Work request. Nothing should be left out: output all of the entries exactly.

Supplied records.
=== Begin Enclosure ===

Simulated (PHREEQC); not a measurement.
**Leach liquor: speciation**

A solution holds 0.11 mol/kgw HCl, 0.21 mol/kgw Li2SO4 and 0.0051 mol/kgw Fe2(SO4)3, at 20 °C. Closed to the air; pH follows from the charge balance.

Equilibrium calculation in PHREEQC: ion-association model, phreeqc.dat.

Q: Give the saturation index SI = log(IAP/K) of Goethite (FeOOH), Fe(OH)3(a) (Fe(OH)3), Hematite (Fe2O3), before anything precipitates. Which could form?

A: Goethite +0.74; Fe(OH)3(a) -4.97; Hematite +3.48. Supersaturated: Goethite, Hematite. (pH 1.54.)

=== End Enclosure ===

Task answer.
Simulated (PHREEQC); not a measurement.
**Leach liquor: speciation**

A solution holds 0.11 mol/kgw HCl, 0.21 mol/kgw Li2SO4 and 0.0051 mol/kgw Fe2(SO4)3, at 20 °C. Closed to the air; pH follows from the charge balance.

Equilibrium calculation in PHREEQC: ion-association model, phreeqc.dat.

Q: Give the saturation index SI = log(IAP/K) of Goethite (FeOOH), Fe(OH)3(a) (Fe(OH)3), Hematite (Fe2O3), before anything precipitates. Which could form?

A: Goethite +0.74; Fe(OH)3(a) -4.97; Hematite +3.48. Supersaturated: Goethite, Hematite. (pH 1.54.)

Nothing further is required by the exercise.